*TASK ITEM*
What do the lines from the top of the data through the line with "Question: What happens along the run?" say? Quote them exactly and include both ends.

*RECORDED INFORMATION*
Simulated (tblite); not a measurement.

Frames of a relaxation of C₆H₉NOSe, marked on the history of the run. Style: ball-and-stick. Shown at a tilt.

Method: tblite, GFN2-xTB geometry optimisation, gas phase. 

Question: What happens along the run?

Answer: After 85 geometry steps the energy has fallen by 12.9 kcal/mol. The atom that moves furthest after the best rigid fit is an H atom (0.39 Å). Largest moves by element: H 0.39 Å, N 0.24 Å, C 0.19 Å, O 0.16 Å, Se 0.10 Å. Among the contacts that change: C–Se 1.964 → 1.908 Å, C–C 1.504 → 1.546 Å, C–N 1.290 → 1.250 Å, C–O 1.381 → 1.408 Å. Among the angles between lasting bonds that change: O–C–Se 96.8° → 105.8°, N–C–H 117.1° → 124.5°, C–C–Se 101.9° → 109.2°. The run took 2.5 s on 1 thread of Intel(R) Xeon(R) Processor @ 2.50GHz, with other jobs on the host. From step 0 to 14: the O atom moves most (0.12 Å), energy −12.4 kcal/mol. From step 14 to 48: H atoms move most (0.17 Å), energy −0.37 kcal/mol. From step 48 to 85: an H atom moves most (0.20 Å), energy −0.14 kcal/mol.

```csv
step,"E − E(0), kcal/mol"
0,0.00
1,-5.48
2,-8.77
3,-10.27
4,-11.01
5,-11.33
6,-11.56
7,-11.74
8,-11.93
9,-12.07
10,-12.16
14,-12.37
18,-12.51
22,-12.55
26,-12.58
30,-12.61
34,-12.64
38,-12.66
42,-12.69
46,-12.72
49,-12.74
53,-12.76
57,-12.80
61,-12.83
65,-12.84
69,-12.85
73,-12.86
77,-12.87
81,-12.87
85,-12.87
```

*WORKED SOLUTION*
Simulated (tblite); not a measurement.

Frames of a relaxation of C₆H₉NOSe, marked on the history of the run. Style: ball-and-stick. Shown at a tilt.

Method: tblite, GFN2-xTB geometry optimisation, gas phase. 

Question: What happens along the run?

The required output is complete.